» **Material shown**
──────────────────────────────
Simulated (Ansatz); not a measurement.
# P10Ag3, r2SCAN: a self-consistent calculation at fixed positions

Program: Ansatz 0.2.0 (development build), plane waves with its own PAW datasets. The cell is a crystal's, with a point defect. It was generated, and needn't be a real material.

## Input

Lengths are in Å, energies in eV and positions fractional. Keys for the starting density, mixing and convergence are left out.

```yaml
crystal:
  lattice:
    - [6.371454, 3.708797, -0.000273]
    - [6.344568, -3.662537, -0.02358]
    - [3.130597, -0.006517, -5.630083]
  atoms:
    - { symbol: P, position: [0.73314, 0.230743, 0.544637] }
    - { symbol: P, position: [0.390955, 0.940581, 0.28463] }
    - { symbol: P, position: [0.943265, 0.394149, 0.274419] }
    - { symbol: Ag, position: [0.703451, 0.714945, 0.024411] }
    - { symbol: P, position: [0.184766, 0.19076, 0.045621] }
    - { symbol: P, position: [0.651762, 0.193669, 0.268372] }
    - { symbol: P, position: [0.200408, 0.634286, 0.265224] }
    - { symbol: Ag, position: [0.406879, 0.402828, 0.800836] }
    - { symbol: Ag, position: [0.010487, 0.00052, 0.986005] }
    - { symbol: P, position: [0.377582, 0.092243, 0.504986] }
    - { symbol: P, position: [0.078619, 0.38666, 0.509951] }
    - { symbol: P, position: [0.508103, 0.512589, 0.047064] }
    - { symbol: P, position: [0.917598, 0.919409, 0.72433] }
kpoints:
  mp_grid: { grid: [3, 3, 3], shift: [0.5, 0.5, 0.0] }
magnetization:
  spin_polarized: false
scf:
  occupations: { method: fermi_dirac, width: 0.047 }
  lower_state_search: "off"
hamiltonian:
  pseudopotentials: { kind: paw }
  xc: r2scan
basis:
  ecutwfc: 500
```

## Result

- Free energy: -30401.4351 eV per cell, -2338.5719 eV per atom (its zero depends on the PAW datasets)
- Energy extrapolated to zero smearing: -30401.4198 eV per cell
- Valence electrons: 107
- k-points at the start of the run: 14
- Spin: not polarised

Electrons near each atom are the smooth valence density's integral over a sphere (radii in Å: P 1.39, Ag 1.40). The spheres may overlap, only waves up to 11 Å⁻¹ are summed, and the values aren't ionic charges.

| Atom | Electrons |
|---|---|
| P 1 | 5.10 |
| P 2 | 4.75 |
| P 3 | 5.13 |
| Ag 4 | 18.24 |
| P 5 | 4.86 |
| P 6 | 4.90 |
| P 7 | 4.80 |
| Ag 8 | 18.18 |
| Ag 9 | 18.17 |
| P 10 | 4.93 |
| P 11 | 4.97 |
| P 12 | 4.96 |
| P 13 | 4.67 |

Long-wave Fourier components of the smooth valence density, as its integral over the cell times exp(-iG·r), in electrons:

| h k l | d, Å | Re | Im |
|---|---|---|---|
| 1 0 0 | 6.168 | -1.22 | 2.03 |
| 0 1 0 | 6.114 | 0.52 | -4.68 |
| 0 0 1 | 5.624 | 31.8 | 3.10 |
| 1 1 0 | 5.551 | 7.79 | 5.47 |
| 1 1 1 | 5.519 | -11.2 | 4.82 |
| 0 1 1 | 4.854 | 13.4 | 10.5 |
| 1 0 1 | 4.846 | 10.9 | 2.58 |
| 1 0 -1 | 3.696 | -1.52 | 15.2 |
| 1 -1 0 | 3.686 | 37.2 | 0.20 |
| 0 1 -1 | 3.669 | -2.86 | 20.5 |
──────────────────────────────

» **Work request**
Taking the records from the top, repeat each line exactly until you have repeated the line that contains "- Valence electrons: 107".

» **Response box**
Simulated (Ansatz); not a measurement.
# P10Ag3, r2SCAN: a self-consistent calculation at fixed positions

Program: Ansatz 0.2.0 (development build), plane waves with its own PAW datasets. The cell is a crystal's, with a point defect. It was generated, and needn't be a real material.

## Input

Lengths are in Å, energies in eV and positions fractional. Keys for the starting density, mixing and convergence are left out.

```yaml
crystal:
  lattice:
    - [6.371454, 3.708797, -0.000273]
    - [6.344568, -3.662537, -0.02358]
    - [3.130597, -0.006517, -5.630083]
  atoms:
    - { symbol: P, position: [0.73314, 0.230743, 0.544637] }
    - { symbol: P, position: [0.390955, 0.940581, 0.28463] }
    - { symbol: P, position: [0.943265, 0.394149, 0.274419] }
    - { symbol: Ag, position: [0.703451, 0.714945, 0.024411] }
    - { symbol: P, position: [0.184766, 0.19076, 0.045621] }
    - { symbol: P, position: [0.651762, 0.193669, 0.268372] }
    - { symbol: P, position: [0.200408, 0.634286, 0.265224] }
    - { symbol: Ag, position: [0.406879, 0.402828, 0.800836] }
    - { symbol: Ag, position: [0.010487, 0.00052, 0.986005] }
    - { symbol: P, position: [0.377582, 0.092243, 0.504986] }
    - { symbol: P, position: [0.078619, 0.38666, 0.509951] }
    - { symbol: P, position: [0.508103, 0.512589, 0.047064] }
    - { symbol: P, position: [0.917598, 0.919409, 0.72433] }
kpoints:
  mp_grid: { grid: [3, 3, 3], shift: [0.5, 0.5, 0.0] }
magnetization:
  spin_polarized: false
scf:
  occupations: { method: fermi_dirac, width: 0.047 }
  lower_state_search: "off"
hamiltonian:
  pseudopotentials: { kind: paw }
  xc: r2scan
basis:
  ecutwfc: 500
```

## Result

- Free energy: -30401.4351 eV per cell, -2338.5719 eV per atom (its zero depends on the PAW datasets)
- Energy extrapolated to zero smearing: -30401.4198 eV per cell
- Valence electrons: 107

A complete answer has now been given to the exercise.